▶ Work item: Give every entry again, word for word and in full.

*** Extracted data ***
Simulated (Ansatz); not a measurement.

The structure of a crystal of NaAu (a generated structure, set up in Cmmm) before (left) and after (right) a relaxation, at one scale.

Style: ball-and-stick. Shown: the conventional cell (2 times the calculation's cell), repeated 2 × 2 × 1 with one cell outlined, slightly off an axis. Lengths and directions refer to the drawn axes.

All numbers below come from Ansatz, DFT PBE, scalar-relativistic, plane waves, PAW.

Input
*** End of Extracted data ***

▶ Response area:
Simulated (Ansatz); not a measurement.

The structure of a crystal of NaAu (a generated structure, set up in Cmmm) before (left) and after (right) a relaxation, at one scale.

Style: ball-and-stick. Shown: the conventional cell (2 times the calculation's cell), repeated 2 × 2 × 1 with one cell outlined, slightly off an axis. Lengths and directions refer to the drawn axes.

All numbers below come from Ansatz, DFT PBE, scalar-relativistic, plane waves, PAW.

Input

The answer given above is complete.